● **Activity**: Keeping every word the same, return the listing from its first line until the line holding "The questions are" has been returned as well.

=== Begin Enclosure ===

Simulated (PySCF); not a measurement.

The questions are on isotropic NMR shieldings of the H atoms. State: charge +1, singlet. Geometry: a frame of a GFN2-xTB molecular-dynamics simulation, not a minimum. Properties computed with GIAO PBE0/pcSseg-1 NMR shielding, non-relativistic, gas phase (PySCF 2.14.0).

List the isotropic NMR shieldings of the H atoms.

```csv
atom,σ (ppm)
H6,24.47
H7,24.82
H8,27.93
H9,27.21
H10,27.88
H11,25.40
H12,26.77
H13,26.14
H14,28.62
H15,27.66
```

=== End Enclosure ===

● **Task solution**:
Simulated (PySCF); not a measurement.

The questions are on isotropic NMR shieldings of the H atoms. State: charge +1, singlet. Geometry: a frame of a GFN2-xTB molecular-dynamics simulation, not a minimum. Properties computed with GIAO PBE0/pcSseg-1 NMR shielding, non-relativistic, gas phase (PySCF 2.14.0).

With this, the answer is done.